※ ※ ※
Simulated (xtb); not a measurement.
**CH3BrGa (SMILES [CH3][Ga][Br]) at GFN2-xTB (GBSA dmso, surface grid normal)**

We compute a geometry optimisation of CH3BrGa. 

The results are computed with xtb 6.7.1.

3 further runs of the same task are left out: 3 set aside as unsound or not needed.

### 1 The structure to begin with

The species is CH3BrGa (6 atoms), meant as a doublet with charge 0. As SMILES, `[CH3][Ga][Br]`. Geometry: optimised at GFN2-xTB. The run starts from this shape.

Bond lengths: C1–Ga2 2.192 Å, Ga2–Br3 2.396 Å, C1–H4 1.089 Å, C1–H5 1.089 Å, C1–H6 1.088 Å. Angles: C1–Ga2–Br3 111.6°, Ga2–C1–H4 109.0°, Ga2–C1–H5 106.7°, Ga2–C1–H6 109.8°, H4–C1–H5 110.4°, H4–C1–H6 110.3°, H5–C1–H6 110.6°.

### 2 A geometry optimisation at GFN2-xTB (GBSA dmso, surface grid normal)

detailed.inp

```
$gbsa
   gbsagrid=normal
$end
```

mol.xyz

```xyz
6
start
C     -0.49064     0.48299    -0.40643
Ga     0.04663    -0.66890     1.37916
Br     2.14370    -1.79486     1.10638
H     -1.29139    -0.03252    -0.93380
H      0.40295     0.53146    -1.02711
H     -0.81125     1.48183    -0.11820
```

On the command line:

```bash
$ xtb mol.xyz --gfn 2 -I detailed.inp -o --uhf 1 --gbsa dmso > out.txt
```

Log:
※ ※ ※

▶ [WORK ORDER] Please give back exactly the lines of the listing above that run from the one containing "3 further runs" through the one containing "The species is", and only those.

▶ [WORKED SOLUTION]
3 further runs of the same task are left out: 3 set aside as unsound or not needed.

### 1 The structure to begin with

The species is CH3BrGa (6 atoms), meant as a doublet with charge 0. As SMILES, `[CH3][Ga][Br]`. Geometry: optimised at GFN2-xTB. The run starts from this shape.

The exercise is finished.